>>>>

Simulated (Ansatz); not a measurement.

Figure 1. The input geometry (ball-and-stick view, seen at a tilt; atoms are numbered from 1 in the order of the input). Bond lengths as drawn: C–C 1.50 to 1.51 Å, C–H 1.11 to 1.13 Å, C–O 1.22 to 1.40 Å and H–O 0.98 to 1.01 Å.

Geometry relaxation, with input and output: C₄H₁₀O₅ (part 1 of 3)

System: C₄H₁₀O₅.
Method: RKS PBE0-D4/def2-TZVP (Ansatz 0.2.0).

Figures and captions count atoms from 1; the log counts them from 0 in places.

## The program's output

<<<<

Work instruction ▸
From the records above, retype only the lines starting at the line that contains "Method: RKS PBE0-D4/def2-TZVP (Ansatz 0.2.0)." and ending at the line that contains "Figures and captions", both included.

Answer section ▸
Method: RKS PBE0-D4/def2-TZVP (Ansatz 0.2.0).

Figures and captions count atoms from 1; the log counts them from 0 in places.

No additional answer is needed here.